--- Stored data Enclosed Below ---

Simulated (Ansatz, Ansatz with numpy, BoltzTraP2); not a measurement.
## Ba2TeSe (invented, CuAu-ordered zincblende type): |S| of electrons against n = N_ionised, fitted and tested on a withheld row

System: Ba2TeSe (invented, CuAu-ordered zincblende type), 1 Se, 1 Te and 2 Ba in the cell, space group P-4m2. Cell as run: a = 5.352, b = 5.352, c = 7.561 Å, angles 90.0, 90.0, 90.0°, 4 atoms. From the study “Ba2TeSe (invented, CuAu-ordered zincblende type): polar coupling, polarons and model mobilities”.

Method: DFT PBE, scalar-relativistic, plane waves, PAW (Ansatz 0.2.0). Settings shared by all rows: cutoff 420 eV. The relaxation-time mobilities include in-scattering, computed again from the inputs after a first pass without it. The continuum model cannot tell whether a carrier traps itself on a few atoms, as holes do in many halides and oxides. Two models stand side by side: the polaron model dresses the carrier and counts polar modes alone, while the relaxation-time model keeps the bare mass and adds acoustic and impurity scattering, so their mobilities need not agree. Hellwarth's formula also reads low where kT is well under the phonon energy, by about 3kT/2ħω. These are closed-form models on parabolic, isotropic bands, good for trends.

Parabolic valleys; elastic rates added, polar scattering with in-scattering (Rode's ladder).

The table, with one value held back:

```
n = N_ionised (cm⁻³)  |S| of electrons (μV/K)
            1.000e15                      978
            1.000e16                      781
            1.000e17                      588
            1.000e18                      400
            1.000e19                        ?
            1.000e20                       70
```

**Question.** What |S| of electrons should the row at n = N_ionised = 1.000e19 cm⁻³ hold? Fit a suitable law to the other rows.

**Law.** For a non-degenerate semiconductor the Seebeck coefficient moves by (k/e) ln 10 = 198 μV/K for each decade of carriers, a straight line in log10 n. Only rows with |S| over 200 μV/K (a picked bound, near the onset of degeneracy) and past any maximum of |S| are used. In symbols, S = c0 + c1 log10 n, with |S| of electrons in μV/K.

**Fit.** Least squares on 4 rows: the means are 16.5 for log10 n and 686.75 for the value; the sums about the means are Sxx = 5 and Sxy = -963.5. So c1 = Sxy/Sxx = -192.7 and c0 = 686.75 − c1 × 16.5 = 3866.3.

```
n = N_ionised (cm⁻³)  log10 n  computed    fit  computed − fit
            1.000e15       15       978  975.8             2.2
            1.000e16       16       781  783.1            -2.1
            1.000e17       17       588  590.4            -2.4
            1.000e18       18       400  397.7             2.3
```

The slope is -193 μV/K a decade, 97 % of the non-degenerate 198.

--- End of Enclosed Stored data ---

-- Requirement --
The expected output is exactly the lines of the listing above between the line holding "The table, with" and the line holding "the other rows.", inclusive.

-- Task result --
The table, with one value held back:

```
n = N_ionised (cm⁻³)  |S| of electrons (μV/K)
            1.000e15                      978
            1.000e16                      781
            1.000e17                      588
            1.000e18                      400
            1.000e19                        ?
            1.000e20                       70
```

**Question.** What |S| of electrons should the row at n = N_ionised = 1.000e19 cm⁻³ hold? Fit a suitable law to the other rows.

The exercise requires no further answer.